......

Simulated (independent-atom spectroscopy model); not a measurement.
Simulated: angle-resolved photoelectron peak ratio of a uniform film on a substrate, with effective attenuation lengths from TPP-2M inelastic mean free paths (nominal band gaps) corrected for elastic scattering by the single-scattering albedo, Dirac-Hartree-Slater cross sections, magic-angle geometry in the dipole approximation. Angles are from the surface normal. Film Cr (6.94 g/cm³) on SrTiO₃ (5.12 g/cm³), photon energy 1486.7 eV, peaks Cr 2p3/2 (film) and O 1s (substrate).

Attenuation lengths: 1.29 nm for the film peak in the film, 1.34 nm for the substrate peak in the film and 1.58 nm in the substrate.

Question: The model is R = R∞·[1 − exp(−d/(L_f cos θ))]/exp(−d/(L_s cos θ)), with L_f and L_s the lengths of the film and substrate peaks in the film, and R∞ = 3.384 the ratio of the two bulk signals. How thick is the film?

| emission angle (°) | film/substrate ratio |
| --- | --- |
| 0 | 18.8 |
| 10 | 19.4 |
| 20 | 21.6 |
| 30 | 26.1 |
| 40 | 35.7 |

......

Requirement - Each line above should be duplicated without any alteration.

Exercise result -
Simulated (independent-atom spectroscopy model); not a measurement.
Simulated: angle-resolved photoelectron peak ratio of a uniform film on a substrate, with effective attenuation lengths from TPP-2M inelastic mean free paths (nominal band gaps) corrected for elastic scattering by the single-scattering albedo, Dirac-Hartree-Slater cross sections, magic-angle geometry in the dipole approximation. Angles are from the surface normal. Film Cr (6.94 g/cm³) on SrTiO₃ (5.12 g/cm³), photon energy 1486.7 eV, peaks Cr 2p3/2 (film) and O 1s (substrate).

Attenuation lengths: 1.29 nm for the film peak in the film, 1.34 nm for the substrate peak in the film and 1.58 nm in the substrate.

Question: The model is R = R∞·[1 − exp(−d/(L_f cos θ))]/exp(−d/(L_s cos θ)), with L_f and L_s the lengths of the film and substrate peaks in the film, and R∞ = 3.384 the ratio of the two bulk signals. How thick is the film?

| emission angle (°) | film/substrate ratio |
| --- | --- |
| 0 | 18.8 |
| 10 | 19.4 |
| 20 | 21.6 |
| 30 | 26.1 |
| 40 | 35.7 |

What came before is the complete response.